= Material provided =
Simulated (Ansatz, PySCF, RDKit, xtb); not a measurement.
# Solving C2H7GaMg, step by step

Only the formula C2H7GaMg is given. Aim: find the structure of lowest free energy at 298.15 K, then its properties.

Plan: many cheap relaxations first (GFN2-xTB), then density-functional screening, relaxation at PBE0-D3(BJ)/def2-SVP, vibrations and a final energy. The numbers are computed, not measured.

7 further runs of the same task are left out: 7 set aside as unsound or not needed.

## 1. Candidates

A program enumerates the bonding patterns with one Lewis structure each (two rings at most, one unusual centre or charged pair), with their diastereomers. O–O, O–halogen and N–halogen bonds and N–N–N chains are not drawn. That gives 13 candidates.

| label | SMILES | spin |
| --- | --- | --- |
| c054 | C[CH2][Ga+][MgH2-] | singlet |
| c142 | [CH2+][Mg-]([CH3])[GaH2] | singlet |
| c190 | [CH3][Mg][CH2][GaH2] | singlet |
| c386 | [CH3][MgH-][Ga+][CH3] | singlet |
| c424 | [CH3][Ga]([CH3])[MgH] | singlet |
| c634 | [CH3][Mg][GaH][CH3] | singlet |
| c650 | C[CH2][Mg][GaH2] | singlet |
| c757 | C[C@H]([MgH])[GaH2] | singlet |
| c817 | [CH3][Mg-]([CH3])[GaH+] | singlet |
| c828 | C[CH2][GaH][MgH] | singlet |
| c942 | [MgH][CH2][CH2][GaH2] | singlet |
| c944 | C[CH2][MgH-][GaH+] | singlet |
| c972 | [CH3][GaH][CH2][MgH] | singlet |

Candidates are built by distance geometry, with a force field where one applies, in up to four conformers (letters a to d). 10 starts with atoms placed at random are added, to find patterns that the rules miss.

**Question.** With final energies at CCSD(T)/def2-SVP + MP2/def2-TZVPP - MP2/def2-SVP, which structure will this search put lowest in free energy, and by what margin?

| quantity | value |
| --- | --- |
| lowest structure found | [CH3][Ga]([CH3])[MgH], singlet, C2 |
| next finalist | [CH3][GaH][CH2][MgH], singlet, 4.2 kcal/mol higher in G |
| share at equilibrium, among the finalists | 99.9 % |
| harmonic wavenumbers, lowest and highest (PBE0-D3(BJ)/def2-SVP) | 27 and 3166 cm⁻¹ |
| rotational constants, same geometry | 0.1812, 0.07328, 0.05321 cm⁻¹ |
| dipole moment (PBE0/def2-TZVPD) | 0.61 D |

= Requirement =
Once you find the line containing "Only the formula", stop: reproduce exactly that line and every line of the data before it, and nothing else.

= Answer box =
Simulated (Ansatz, PySCF, RDKit, xtb); not a measurement.
# Solving C2H7GaMg, step by step

Only the formula C2H7GaMg is given. Aim: find the structure of lowest free energy at 298.15 K, then its properties.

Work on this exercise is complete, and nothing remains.